ASSIGNED TASK: Retype the records below exactly as they appear.

MATERIAL SUPPLIED:
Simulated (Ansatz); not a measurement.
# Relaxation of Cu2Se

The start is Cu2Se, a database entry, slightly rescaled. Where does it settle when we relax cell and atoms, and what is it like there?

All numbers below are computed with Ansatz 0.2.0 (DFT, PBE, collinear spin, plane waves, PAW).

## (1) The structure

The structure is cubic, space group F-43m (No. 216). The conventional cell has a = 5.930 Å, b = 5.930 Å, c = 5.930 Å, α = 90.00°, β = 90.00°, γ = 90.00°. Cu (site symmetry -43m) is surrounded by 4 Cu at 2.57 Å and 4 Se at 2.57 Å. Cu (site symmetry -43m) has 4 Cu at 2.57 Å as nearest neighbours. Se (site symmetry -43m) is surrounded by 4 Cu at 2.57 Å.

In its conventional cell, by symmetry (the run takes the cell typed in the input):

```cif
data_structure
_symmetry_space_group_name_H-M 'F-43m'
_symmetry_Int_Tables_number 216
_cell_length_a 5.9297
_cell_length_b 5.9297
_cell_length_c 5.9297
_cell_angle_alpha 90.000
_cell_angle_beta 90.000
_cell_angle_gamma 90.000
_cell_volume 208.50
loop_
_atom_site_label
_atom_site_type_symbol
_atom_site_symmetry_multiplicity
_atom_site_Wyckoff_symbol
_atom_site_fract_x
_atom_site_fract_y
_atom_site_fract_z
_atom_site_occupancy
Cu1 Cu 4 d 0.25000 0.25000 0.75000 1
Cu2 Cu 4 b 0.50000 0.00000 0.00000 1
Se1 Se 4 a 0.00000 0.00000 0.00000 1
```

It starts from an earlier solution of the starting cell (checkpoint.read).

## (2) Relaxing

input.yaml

ANSWER BOX:
Simulated (Ansatz); not a measurement.
# Relaxation of Cu2Se

The start is Cu2Se, a database entry, slightly rescaled. Where does it settle when we relax cell and atoms, and what is it like there?

All numbers below are computed with Ansatz 0.2.0 (DFT, PBE, collinear spin, plane waves, PAW).

## (1) The structure

The structure is cubic, space group F-43m (No. 216). The conventional cell has a = 5.930 Å, b = 5.930 Å, c = 5.930 Å, α = 90.00°, β = 90.00°, γ = 90.00°. Cu (site symmetry -43m) is surrounded by 4 Cu at 2.57 Å and 4 Se at 2.57 Å. Cu (site symmetry -43m) has 4 Cu at 2.57 Å as nearest neighbours. Se (site symmetry -43m) is surrounded by 4 Cu at 2.57 Å.

In its conventional cell, by symmetry (the run takes the cell typed in the input):

```cif
data_structure
_symmetry_space_group_name_H-M 'F-43m'
_symmetry_Int_Tables_number 216
_cell_length_a 5.9297
_cell_length_b 5.9297
_cell_length_c 5.9297
_cell_angle_alpha 90.000
_cell_angle_beta 90.000
_cell_angle_gamma 90.000
_cell_volume 208.50
loop_
_atom_site_label
_atom_site_type_symbol
_atom_site_symmetry_multiplicity
_atom_site_Wyckoff_symbol
_atom_site_fract_x
_atom_site_fract_y
_atom_site_fract_z
_atom_site_occupancy
Cu1 Cu 4 d 0.25000 0.25000 0.75000 1
Cu2 Cu 4 b 0.50000 0.00000 0.00000 1
Se1 Se 4 a 0.00000 0.00000 0.00000 1
```

It starts from an earlier solution of the starting cell (checkpoint.read).

## (2) Relaxing

input.yaml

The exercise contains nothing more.